Activity: Output all of the listing below, leaving every line unchanged.

START Excerpted records
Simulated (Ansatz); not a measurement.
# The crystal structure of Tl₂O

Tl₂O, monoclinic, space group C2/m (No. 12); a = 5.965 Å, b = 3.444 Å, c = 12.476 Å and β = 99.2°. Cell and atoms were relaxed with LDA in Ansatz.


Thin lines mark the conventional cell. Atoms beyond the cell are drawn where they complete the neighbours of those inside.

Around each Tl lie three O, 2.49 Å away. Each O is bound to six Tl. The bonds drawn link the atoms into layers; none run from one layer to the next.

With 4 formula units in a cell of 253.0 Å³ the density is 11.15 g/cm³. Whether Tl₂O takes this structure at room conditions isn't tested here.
END Excerpted records

Worked solution:
Simulated (Ansatz); not a measurement.
# The crystal structure of Tl₂O

Tl₂O, monoclinic, space group C2/m (No. 12); a = 5.965 Å, b = 3.444 Å, c = 12.476 Å and β = 99.2°. Cell and atoms were relaxed with LDA in Ansatz.


Thin lines mark the conventional cell. Atoms beyond the cell are drawn where they complete the neighbours of those inside.

Around each Tl lie three O, 2.49 Å away. Each O is bound to six Tl. The bonds drawn link the atoms into layers; none run from one layer to the next.

With 4 formula units in a cell of 253.0 Å³ the density is 11.15 g/cm³. Whether Tl₂O takes this structure at room conditions isn't tested here.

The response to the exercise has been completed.